* Required action: Copy out the entries exactly. Print them in full.

◇ ◇ ◇ ◇

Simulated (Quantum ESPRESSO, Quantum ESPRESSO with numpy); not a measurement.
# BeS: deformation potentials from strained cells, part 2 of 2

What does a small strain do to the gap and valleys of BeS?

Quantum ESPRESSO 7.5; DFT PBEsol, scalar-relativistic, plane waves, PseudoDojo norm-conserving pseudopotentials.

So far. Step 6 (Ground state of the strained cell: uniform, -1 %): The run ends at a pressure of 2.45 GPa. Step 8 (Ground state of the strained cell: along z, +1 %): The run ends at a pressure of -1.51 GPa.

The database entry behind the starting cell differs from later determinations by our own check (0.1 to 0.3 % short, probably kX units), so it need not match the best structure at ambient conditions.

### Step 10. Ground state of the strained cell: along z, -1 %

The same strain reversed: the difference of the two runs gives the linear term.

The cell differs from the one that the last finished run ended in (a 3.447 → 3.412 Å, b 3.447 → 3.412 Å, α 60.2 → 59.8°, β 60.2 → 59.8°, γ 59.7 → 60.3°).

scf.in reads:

◇ ◇ ◇ ◇

* Task solution:
Simulated (Quantum ESPRESSO, Quantum ESPRESSO with numpy); not a measurement.
# BeS: deformation potentials from strained cells, part 2 of 2

What does a small strain do to the gap and valleys of BeS?

Quantum ESPRESSO 7.5; DFT PBEsol, scalar-relativistic, plane waves, PseudoDojo norm-conserving pseudopotentials.

So far. Step 6 (Ground state of the strained cell: uniform, -1 %): The run ends at a pressure of 2.45 GPa. Step 8 (Ground state of the strained cell: along z, +1 %): The run ends at a pressure of -1.51 GPa.

The database entry behind the starting cell differs from later determinations by our own check (0.1 to 0.3 % short, probably kX units), so it need not match the best structure at ambient conditions.

### Step 10. Ground state of the strained cell: along z, -1 %

The same strain reversed: the difference of the two runs gives the linear term.

The cell differs from the one that the last finished run ended in (a 3.447 → 3.412 Å, b 3.447 → 3.412 Å, α 60.2 → 59.8°, β 60.2 → 59.8°, γ 59.7 → 60.3°).

scf.in reads:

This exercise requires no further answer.